# [EXERCISE]
The material below holds a span beginning at the line with "Results of the" and ending at the line with "Caveat: the PAW". Quote that span exactly, both ends included, and only that span.

--- START ---

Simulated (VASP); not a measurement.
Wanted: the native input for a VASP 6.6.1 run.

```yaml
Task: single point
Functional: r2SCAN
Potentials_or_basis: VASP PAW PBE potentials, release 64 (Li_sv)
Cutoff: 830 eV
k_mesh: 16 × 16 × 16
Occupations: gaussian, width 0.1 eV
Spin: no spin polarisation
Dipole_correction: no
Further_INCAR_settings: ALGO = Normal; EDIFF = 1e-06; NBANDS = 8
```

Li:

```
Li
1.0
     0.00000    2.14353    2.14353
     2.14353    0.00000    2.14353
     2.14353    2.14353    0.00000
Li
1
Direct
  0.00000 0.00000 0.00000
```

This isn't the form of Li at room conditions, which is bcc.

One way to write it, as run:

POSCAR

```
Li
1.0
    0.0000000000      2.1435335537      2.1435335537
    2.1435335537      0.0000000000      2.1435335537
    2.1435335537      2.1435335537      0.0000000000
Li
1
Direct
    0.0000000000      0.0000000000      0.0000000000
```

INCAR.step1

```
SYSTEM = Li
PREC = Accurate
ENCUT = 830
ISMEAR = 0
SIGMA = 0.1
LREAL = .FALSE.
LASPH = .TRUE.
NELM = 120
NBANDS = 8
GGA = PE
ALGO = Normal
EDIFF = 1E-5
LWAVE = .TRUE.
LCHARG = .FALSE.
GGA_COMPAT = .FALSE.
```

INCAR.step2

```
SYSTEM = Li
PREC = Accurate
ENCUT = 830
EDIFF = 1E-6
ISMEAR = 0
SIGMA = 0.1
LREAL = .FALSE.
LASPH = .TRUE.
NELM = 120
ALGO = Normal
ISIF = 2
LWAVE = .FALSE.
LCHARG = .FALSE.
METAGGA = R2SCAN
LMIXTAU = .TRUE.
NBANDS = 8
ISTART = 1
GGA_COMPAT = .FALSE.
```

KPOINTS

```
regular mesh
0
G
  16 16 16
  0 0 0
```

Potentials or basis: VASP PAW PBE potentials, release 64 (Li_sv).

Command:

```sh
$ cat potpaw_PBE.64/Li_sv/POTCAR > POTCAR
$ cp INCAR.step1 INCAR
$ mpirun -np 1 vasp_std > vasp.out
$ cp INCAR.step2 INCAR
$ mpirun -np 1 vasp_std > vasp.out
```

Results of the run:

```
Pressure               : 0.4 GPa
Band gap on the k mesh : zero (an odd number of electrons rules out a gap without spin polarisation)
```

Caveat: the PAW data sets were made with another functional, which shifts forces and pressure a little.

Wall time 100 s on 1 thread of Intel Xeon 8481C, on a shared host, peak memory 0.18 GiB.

--- END ---

# [ANSWER SECTION]
Results of the run:

```
Pressure               : 0.4 GPa
Band gap on the k mesh : zero (an odd number of electrons rules out a gap without spin polarisation)
```

Caveat: the PAW data sets were made with another functional, which shifts forces and pressure a little.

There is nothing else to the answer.